_Entries shown_
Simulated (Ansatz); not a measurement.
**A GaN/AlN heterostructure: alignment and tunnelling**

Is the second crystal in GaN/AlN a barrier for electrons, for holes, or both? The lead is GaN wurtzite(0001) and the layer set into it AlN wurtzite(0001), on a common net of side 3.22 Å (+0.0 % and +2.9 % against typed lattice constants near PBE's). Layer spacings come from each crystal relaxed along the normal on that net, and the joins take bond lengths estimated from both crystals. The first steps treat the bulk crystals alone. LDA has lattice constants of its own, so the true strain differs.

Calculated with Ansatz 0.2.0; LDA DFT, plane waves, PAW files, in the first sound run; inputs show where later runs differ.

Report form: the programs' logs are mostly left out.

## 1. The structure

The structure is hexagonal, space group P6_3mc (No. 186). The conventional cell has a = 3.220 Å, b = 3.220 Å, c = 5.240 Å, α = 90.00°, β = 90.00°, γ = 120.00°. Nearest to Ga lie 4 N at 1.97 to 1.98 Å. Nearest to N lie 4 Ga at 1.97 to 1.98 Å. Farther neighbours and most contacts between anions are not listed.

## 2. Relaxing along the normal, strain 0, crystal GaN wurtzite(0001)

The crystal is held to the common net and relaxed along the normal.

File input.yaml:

_Brief_
What you write must match the records above exactly, line for line.

_Solution_
Simulated (Ansatz); not a measurement.
**A GaN/AlN heterostructure: alignment and tunnelling**

Is the second crystal in GaN/AlN a barrier for electrons, for holes, or both? The lead is GaN wurtzite(0001) and the layer set into it AlN wurtzite(0001), on a common net of side 3.22 Å (+0.0 % and +2.9 % against typed lattice constants near PBE's). Layer spacings come from each crystal relaxed along the normal on that net, and the joins take bond lengths estimated from both crystals. The first steps treat the bulk crystals alone. LDA has lattice constants of its own, so the true strain differs.

Calculated with Ansatz 0.2.0; LDA DFT, plane waves, PAW files, in the first sound run; inputs show where later runs differ.

Report form: the programs' logs are mostly left out.

## 1. The structure

The structure is hexagonal, space group P6_3mc (No. 186). The conventional cell has a = 3.220 Å, b = 3.220 Å, c = 5.240 Å, α = 90.00°, β = 90.00°, γ = 120.00°. Nearest to Ga lie 4 N at 1.97 to 1.98 Å. Nearest to N lie 4 Ga at 1.97 to 1.98 Å. Farther neighbours and most contacts between anions are not listed.

## 2. Relaxing along the normal, strain 0, crystal GaN wurtzite(0001)

The crystal is held to the common net and relaxed along the normal.

File input.yaml:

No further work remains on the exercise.